BEGIN Provided material
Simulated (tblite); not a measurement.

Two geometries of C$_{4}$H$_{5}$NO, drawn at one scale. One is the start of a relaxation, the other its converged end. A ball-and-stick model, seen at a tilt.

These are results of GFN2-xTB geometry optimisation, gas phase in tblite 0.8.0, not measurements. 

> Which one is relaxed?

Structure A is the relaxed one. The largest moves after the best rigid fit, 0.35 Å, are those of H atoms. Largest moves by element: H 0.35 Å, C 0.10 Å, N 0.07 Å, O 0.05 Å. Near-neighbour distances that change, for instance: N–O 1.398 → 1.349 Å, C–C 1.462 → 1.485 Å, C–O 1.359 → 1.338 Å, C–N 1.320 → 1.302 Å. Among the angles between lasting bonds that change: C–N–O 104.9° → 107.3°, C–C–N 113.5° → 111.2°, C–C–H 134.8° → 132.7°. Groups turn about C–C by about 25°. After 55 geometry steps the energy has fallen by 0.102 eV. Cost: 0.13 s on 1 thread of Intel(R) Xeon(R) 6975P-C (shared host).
END Provided material

_Task item_. Return exactly what appears above, from the first line of the entries to the line with "one is relaxed?", inclusive.

_Answer area_.
Simulated (tblite); not a measurement.

Two geometries of C$_{4}$H$_{5}$NO, drawn at one scale. One is the start of a relaxation, the other its converged end. A ball-and-stick model, seen at a tilt.

These are results of GFN2-xTB geometry optimisation, gas phase in tblite 0.8.0, not measurements. 

> Which one is relaxed?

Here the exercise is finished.